-- EXERCISE --
Start with the first line of the data and end with the line that holds "The neutral cell"; write out each one exactly.

——
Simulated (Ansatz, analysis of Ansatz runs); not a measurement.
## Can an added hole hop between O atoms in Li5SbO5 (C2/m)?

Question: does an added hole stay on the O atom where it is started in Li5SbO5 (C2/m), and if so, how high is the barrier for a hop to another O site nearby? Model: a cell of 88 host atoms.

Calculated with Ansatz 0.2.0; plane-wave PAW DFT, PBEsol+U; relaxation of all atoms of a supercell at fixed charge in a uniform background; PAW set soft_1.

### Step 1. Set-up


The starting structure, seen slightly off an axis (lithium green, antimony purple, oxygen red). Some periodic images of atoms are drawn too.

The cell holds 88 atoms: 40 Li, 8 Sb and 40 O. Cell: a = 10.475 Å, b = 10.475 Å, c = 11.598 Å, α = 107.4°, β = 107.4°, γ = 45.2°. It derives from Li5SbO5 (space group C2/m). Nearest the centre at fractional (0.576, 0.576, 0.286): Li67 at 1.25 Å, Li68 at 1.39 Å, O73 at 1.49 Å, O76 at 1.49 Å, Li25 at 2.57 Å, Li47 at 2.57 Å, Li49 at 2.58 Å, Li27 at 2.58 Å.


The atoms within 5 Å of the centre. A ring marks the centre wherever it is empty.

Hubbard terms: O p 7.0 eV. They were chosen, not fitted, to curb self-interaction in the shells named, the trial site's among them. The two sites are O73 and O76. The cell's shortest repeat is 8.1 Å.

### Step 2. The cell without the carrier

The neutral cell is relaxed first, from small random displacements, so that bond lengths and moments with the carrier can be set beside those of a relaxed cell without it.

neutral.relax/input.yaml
——

-- ANSWER AREA --
Simulated (Ansatz, analysis of Ansatz runs); not a measurement.
## Can an added hole hop between O atoms in Li5SbO5 (C2/m)?

Question: does an added hole stay on the O atom where it is started in Li5SbO5 (C2/m), and if so, how high is the barrier for a hop to another O site nearby? Model: a cell of 88 host atoms.

Calculated with Ansatz 0.2.0; plane-wave PAW DFT, PBEsol+U; relaxation of all atoms of a supercell at fixed charge in a uniform background; PAW set soft_1.

### Step 1. Set-up


The starting structure, seen slightly off an axis (lithium green, antimony purple, oxygen red). Some periodic images of atoms are drawn too.

The cell holds 88 atoms: 40 Li, 8 Sb and 40 O. Cell: a = 10.475 Å, b = 10.475 Å, c = 11.598 Å, α = 107.4°, β = 107.4°, γ = 45.2°. It derives from Li5SbO5 (space group C2/m). Nearest the centre at fractional (0.576, 0.576, 0.286): Li67 at 1.25 Å, Li68 at 1.39 Å, O73 at 1.49 Å, O76 at 1.49 Å, Li25 at 2.57 Å, Li47 at 2.57 Å, Li49 at 2.58 Å, Li27 at 2.58 Å.


The atoms within 5 Å of the centre. A ring marks the centre wherever it is empty.

Hubbard terms: O p 7.0 eV. They were chosen, not fitted, to curb self-interaction in the shells named, the trial site's among them. The two sites are O73 and O76. The cell's shortest repeat is 8.1 Å.

### Step 2. The cell without the carrier

The neutral cell is relaxed first, from small random displacements, so that bond lengths and moments with the carrier can be set beside those of a relaxed cell without it.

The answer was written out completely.